Work task → From the very first line down to the line containing "The bonds build", write out the material exactly as it appears, and no more.

(Information begins)

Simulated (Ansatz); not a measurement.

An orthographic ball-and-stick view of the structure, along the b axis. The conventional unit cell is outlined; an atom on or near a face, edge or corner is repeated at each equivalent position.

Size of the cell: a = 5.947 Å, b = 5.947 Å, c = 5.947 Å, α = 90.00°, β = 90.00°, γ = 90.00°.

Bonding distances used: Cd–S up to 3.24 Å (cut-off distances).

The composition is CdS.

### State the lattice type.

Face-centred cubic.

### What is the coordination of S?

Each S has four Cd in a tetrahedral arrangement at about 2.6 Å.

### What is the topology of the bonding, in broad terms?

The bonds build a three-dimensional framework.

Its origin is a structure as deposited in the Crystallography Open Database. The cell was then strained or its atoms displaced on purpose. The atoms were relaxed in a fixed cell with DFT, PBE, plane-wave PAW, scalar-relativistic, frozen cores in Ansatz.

(Information ends)

Exercise solution →
Simulated (Ansatz); not a measurement.

An orthographic ball-and-stick view of the structure, along the b axis. The conventional unit cell is outlined; an atom on or near a face, edge or corner is repeated at each equivalent position.

Size of the cell: a = 5.947 Å, b = 5.947 Å, c = 5.947 Å, α = 90.00°, β = 90.00°, γ = 90.00°.

Bonding distances used: Cd–S up to 3.24 Å (cut-off distances).

The composition is CdS.

### State the lattice type.

Face-centred cubic.

### What is the coordination of S?

Each S has four Cd in a tetrahedral arrangement at about 2.6 Å.

### What is the topology of the bonding, in broad terms?

The bonds build a three-dimensional framework.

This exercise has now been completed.